ACTIVITY. Each line below has to be output exactly, from first to last.

DATASET RECORDS.
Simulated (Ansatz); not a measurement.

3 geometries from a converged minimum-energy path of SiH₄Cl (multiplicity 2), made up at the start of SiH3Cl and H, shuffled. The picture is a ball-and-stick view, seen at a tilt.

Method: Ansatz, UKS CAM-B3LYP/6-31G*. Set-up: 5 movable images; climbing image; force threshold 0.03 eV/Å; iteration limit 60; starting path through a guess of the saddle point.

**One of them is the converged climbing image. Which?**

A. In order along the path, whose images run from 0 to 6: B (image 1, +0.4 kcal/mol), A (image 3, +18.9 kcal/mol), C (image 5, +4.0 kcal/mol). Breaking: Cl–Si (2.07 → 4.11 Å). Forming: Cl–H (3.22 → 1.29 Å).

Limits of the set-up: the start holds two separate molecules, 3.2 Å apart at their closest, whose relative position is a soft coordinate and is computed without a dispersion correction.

RESPONSE.
Simulated (Ansatz); not a measurement.

3 geometries from a converged minimum-energy path of SiH₄Cl (multiplicity 2), made up at the start of SiH3Cl and H, shuffled. The picture is a ball-and-stick view, seen at a tilt.

Method: Ansatz, UKS CAM-B3LYP/6-31G*. Set-up: 5 movable images; climbing image; force threshold 0.03 eV/Å; iteration limit 60; starting path through a guess of the saddle point.

**One of them is the converged climbing image. Which?**

A. In order along the path, whose images run from 0 to 6: B (image 1, +0.4 kcal/mol), A (image 3, +18.9 kcal/mol), C (image 5, +4.0 kcal/mol). Breaking: Cl–Si (2.07 → 4.11 Å). Forming: Cl–H (3.22 → 1.29 Å).

Limits of the set-up: the start holds two separate molecules, 3.2 Å apart at their closest, whose relative position is a soft coordinate and is computed without a dispersion correction.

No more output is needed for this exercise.